····················

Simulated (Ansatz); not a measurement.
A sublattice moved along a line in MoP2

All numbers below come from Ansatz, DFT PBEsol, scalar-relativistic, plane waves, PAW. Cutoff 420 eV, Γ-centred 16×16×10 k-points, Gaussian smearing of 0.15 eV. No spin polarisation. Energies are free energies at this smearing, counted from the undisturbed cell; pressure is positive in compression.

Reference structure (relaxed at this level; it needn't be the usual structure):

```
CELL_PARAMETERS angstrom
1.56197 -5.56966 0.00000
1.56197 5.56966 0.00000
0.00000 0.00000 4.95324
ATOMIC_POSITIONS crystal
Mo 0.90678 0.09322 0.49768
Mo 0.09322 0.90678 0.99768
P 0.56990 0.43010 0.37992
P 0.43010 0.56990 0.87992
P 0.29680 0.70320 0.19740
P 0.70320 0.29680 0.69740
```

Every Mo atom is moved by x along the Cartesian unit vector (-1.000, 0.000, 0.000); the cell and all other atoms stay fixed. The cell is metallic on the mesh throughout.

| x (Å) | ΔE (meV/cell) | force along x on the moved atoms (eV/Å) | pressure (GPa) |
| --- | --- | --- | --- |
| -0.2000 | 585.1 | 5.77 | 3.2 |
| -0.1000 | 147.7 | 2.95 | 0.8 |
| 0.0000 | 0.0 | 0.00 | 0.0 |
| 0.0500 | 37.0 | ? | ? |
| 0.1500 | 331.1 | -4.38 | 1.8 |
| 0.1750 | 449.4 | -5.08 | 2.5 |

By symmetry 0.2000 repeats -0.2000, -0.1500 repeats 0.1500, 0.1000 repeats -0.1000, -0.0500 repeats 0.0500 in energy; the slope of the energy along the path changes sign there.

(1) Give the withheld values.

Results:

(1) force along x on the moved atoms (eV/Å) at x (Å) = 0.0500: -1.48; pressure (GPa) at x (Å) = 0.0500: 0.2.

····················

Activity »
Everything starting at the line containing "5.77 | 3.2 |" and ending at the line containing "-5.08 | 2.5 |" in the records above should be repeated exactly, and only that.

Your solution »
| -0.2000 | 585.1 | 5.77 | 3.2 |
| -0.1000 | 147.7 | 2.95 | 0.8 |
| 0.0000 | 0.0 | 0.00 | 0.0 |
| 0.0500 | 37.0 | ? | ? |
| 0.1500 | 331.1 | -4.38 | 1.8 |
| 0.1750 | 449.4 | -5.08 | 2.5 |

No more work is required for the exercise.